THE DATA:
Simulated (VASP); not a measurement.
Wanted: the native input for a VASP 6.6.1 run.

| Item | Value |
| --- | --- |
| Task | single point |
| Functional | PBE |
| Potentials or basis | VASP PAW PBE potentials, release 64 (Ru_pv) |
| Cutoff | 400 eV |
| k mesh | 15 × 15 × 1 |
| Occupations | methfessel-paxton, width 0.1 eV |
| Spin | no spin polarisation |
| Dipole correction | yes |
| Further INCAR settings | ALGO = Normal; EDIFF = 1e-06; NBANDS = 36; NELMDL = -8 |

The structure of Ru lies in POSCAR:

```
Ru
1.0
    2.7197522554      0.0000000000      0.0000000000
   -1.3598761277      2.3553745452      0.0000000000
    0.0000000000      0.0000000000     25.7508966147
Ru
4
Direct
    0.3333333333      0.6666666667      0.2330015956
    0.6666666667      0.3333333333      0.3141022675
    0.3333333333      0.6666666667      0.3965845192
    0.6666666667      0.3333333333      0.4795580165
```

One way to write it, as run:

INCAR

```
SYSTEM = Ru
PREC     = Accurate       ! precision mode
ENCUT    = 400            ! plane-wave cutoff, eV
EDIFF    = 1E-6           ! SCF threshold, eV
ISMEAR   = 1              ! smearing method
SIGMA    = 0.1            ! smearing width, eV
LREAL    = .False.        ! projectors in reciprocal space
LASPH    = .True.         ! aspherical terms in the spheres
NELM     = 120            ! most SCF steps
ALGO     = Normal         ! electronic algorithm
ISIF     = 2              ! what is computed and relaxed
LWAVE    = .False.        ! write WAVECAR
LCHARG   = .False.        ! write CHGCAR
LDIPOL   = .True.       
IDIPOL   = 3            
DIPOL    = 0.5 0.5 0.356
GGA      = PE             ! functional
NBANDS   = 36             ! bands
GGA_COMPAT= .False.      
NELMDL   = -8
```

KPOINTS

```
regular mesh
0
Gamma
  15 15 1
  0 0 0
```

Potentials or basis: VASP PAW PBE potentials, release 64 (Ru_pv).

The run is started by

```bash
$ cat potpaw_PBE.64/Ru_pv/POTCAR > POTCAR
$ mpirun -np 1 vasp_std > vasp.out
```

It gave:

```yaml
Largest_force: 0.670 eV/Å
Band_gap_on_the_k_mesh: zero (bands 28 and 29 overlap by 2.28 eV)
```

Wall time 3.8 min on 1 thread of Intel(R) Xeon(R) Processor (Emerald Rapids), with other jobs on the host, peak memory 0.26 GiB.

EXERCISE: Beginning with the first line above, could you copy every line exactly, up to and including the one with "The structure of"?

WRITTEN RESPONSE:
Simulated (VASP); not a measurement.
Wanted: the native input for a VASP 6.6.1 run.

| Item | Value |
| --- | --- |
| Task | single point |
| Functional | PBE |
| Potentials or basis | VASP PAW PBE potentials, release 64 (Ru_pv) |
| Cutoff | 400 eV |
| k mesh | 15 × 15 × 1 |
| Occupations | methfessel-paxton, width 0.1 eV |
| Spin | no spin polarisation |
| Dipole correction | yes |
| Further INCAR settings | ALGO = Normal; EDIFF = 1e-06; NBANDS = 36; NELMDL = -8 |

The structure of Ru lies in POSCAR:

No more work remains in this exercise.